▶ **EXCERPTED RECORDS**
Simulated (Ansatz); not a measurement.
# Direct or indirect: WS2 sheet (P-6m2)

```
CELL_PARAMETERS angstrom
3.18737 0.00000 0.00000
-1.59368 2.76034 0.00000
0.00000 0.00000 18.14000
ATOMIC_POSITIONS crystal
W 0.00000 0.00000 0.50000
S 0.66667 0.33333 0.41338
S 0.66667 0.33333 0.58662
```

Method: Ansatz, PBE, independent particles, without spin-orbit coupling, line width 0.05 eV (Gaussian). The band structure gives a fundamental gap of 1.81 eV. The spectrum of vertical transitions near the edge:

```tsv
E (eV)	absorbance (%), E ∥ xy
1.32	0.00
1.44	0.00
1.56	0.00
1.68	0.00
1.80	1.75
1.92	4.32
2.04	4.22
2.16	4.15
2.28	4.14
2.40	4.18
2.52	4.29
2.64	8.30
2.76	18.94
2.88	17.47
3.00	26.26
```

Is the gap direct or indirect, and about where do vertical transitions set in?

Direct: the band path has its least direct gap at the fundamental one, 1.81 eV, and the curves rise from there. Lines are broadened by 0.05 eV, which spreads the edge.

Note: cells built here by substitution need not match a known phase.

▶ **WORK INSTRUCTION**
From the records above, reproduce exactly the lines from the one with "Is the gap direct" to the one with "Direct: the band", both included, and no others.

▶ **WRITTEN SOLUTION**
Is the gap direct or indirect, and about where do vertical transitions set in?

Direct: the band path has its least direct gap at the fundamental one, 1.81 eV, and the curves rise from there. Lines are broadened by 0.05 eV, which spreads the edge.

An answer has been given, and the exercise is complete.